Work request: All entries should be printed precisely as written.

Supplied data:
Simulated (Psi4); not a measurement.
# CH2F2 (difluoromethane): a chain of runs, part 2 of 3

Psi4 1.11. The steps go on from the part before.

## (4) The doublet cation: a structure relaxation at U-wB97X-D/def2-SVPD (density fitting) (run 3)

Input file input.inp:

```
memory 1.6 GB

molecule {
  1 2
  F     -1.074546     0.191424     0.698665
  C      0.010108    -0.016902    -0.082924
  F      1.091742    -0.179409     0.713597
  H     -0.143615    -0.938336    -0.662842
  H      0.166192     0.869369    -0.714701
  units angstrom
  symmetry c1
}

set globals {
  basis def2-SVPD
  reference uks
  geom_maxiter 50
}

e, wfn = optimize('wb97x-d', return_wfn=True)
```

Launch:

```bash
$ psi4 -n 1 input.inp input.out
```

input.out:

Exercise response:
Simulated (Psi4); not a measurement.
# CH2F2 (difluoromethane): a chain of runs, part 2 of 3

Psi4 1.11. The steps go on from the part before.

## (4) The doublet cation: a structure relaxation at U-wB97X-D/def2-SVPD (density fitting) (run 3)

Input file input.inp:

```
memory 1.6 GB

molecule {
  1 2
  F     -1.074546     0.191424     0.698665
  C      0.010108    -0.016902    -0.082924
  F      1.091742    -0.179409     0.713597
  H     -0.143615    -0.938336    -0.662842
  H      0.166192     0.869369    -0.714701
  units angstrom
  symmetry c1
}

set globals {
  basis def2-SVPD
  reference uks
  geom_maxiter 50
}

e, wfn = optimize('wb97x-d', return_wfn=True)
```

Launch:

```bash
$ psi4 -n 1 input.inp input.out
```

input.out:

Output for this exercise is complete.